╭──

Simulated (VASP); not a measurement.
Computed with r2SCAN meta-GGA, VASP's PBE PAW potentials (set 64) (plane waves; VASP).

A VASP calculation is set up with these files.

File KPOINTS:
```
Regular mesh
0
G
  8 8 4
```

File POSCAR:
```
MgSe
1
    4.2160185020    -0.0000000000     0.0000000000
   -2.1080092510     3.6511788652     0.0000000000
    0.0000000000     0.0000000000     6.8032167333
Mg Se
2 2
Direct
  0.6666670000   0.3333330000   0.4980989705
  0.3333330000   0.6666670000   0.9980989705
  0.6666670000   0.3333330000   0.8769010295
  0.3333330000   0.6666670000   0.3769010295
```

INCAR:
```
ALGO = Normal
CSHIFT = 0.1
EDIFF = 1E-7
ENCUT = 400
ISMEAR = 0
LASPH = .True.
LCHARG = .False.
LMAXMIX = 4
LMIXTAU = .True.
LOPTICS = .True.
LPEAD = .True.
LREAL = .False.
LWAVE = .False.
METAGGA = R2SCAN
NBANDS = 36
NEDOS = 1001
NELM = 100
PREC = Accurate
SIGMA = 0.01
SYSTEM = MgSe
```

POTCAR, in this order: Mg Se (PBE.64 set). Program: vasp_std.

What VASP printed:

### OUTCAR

╰──

WORK ORDER
Go through the listing and copy each line exactly.

EXPECTED ANSWER
Simulated (VASP); not a measurement.
Computed with r2SCAN meta-GGA, VASP's PBE PAW potentials (set 64) (plane waves; VASP).

A VASP calculation is set up with these files.

File KPOINTS:
```
Regular mesh
0
G
  8 8 4
```

File POSCAR:
```
MgSe
1
    4.2160185020    -0.0000000000     0.0000000000
   -2.1080092510     3.6511788652     0.0000000000
    0.0000000000     0.0000000000     6.8032167333
Mg Se
2 2
Direct
  0.6666670000   0.3333330000   0.4980989705
  0.3333330000   0.6666670000   0.9980989705
  0.6666670000   0.3333330000   0.8769010295
  0.3333330000   0.6666670000   0.3769010295
```

INCAR:
```
ALGO = Normal
CSHIFT = 0.1
EDIFF = 1E-7
ENCUT = 400
ISMEAR = 0
LASPH = .True.
LCHARG = .False.
LMAXMIX = 4
LMIXTAU = .True.
LOPTICS = .True.
LPEAD = .True.
LREAL = .False.
LWAVE = .False.
METAGGA = R2SCAN
NBANDS = 36
NEDOS = 1001
NELM = 100
PREC = Accurate
SIGMA = 0.01
SYSTEM = MgSe
```

POTCAR, in this order: Mg Se (PBE.64 set). Program: vasp_std.

What VASP printed:

### OUTCAR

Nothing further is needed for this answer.